#### RECORDED DATA ####

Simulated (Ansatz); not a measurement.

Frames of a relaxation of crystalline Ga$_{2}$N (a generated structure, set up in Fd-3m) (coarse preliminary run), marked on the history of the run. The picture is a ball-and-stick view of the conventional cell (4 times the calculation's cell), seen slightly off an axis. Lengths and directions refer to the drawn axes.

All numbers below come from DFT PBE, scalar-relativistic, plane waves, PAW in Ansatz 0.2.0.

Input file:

####

**ASSIGNMENT**
Retype every line above with nothing changed.

**TASK RESPONSE**
Simulated (Ansatz); not a measurement.

Frames of a relaxation of crystalline Ga$_{2}$N (a generated structure, set up in Fd-3m) (coarse preliminary run), marked on the history of the run. The picture is a ball-and-stick view of the conventional cell (4 times the calculation's cell), seen slightly off an axis. Lengths and directions refer to the drawn axes.

All numbers below come from DFT PBE, scalar-relativistic, plane waves, PAW in Ansatz 0.2.0.

Input file:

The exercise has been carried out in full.